Data under study:
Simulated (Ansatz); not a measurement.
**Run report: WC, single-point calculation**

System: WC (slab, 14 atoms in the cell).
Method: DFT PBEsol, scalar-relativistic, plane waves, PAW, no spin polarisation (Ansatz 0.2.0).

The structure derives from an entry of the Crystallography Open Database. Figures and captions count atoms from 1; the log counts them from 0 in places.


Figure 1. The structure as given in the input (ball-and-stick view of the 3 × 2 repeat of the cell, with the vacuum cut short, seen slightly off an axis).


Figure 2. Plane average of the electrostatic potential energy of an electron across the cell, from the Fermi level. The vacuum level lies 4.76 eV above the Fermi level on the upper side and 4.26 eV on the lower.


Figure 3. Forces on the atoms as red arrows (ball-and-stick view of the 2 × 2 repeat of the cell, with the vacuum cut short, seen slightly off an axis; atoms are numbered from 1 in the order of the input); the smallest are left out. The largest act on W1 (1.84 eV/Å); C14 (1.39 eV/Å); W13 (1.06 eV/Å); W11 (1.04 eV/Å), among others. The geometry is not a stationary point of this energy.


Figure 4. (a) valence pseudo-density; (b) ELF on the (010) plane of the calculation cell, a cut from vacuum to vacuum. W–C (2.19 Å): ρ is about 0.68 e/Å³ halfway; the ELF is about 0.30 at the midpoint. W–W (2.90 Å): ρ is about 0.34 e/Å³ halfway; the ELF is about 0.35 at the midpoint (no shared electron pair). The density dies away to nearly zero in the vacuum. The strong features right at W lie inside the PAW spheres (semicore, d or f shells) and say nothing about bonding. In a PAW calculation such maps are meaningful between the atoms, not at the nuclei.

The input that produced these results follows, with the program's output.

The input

Assignment: The exact lines of the material above starting at the one that contains "The structure derives" and ending at the one that contains "Figure 2. Plane" are what to retype; leave out everything else.

Response:
The structure derives from an entry of the Crystallography Open Database. Figures and captions count atoms from 1; the log counts them from 0 in places.


Figure 1. The structure as given in the input (ball-and-stick view of the 3 × 2 repeat of the cell, with the vacuum cut short, seen slightly off an axis).


Figure 2. Plane average of the electrostatic potential energy of an electron across the cell, from the Fermi level. The vacuum level lies 4.76 eV above the Fermi level on the upper side and 4.26 eV on the lower.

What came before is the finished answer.